Work task | Copy out exactly the lines from the start of the data to the line containing "## Reactions in the system H-O-V". Include both.

══════════════════════════════
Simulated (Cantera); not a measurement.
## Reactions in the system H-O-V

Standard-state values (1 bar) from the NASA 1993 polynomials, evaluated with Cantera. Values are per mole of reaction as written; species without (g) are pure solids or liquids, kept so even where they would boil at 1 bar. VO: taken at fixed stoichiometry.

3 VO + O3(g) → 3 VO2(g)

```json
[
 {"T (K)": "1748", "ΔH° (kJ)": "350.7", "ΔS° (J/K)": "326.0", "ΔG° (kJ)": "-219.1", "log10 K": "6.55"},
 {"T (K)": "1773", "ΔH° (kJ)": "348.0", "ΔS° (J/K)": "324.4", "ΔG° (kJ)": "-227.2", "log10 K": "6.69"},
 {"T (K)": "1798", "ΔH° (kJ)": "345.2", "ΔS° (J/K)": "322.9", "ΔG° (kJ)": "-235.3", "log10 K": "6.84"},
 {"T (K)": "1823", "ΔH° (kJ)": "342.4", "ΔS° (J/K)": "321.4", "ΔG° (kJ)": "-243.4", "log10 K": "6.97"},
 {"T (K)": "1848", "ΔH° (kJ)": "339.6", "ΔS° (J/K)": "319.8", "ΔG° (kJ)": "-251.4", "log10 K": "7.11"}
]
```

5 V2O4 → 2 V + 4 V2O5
══════════════════════════════

Written response |
Simulated (Cantera); not a measurement.
## Reactions in the system H-O-V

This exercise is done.